Information supplied:
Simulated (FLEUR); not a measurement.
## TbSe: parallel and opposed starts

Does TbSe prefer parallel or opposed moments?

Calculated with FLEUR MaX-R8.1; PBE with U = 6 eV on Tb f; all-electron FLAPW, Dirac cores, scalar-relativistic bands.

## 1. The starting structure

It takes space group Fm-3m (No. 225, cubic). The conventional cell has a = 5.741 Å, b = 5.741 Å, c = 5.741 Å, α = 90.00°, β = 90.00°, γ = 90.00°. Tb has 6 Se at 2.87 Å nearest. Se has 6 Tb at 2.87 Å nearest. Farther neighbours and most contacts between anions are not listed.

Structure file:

Assignment: Every line above from the line with "## TbSe: parallel and opposed starts" to the line with "## 1. The starting structure", both included, must be reproduced exactly, and no other line may appear.

Response area:
## TbSe: parallel and opposed starts

Does TbSe prefer parallel or opposed moments?

Calculated with FLEUR MaX-R8.1; PBE with U = 6 eV on Tb f; all-electron FLAPW, Dirac cores, scalar-relativistic bands.

## 1. The starting structure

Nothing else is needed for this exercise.